• _Supplied material_
◆ ◆ ◆ ◆ ◆ ◆ ◆

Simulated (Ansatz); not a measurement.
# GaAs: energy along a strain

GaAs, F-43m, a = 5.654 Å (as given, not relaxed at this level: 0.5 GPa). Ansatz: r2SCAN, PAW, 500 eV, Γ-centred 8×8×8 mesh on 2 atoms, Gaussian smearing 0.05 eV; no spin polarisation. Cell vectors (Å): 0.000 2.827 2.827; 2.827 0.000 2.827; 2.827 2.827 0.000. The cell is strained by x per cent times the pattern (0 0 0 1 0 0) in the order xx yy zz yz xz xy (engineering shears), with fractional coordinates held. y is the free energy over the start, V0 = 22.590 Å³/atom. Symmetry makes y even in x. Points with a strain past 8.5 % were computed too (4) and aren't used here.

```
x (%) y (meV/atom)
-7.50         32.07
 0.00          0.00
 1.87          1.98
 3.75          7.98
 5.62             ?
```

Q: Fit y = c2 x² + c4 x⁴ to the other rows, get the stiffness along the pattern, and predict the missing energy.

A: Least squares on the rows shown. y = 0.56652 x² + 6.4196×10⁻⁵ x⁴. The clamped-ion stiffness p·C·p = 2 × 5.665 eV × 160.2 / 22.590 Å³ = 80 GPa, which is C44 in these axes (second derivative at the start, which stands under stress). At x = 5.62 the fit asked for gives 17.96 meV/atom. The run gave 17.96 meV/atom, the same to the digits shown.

◆ ◆ ◆ ◆ ◆ ◆ ◆

• _Activity_
What this task asks for is an exact copy of the material above.

• _Your response_
Simulated (Ansatz); not a measurement.
# GaAs: energy along a strain

GaAs, F-43m, a = 5.654 Å (as given, not relaxed at this level: 0.5 GPa). Ansatz: r2SCAN, PAW, 500 eV, Γ-centred 8×8×8 mesh on 2 atoms, Gaussian smearing 0.05 eV; no spin polarisation. Cell vectors (Å): 0.000 2.827 2.827; 2.827 0.000 2.827; 2.827 2.827 0.000. The cell is strained by x per cent times the pattern (0 0 0 1 0 0) in the order xx yy zz yz xz xy (engineering shears), with fractional coordinates held. y is the free energy over the start, V0 = 22.590 Å³/atom. Symmetry makes y even in x. Points with a strain past 8.5 % were computed too (4) and aren't used here.

```
x (%) y (meV/atom)
-7.50         32.07
 0.00          0.00
 1.87          1.98
 3.75          7.98
 5.62             ?
```

Q: Fit y = c2 x² + c4 x⁴ to the other rows, get the stiffness along the pattern, and predict the missing energy.

A: Least squares on the rows shown. y = 0.56652 x² + 6.4196×10⁻⁵ x⁴. The clamped-ion stiffness p·C·p = 2 × 5.665 eV × 160.2 / 22.590 Å³ = 80 GPa, which is C44 in these axes (second derivative at the start, which stands under stress). At x = 5.62 the fit asked for gives 17.96 meV/atom. The run gave 17.96 meV/atom, the same to the digits shown.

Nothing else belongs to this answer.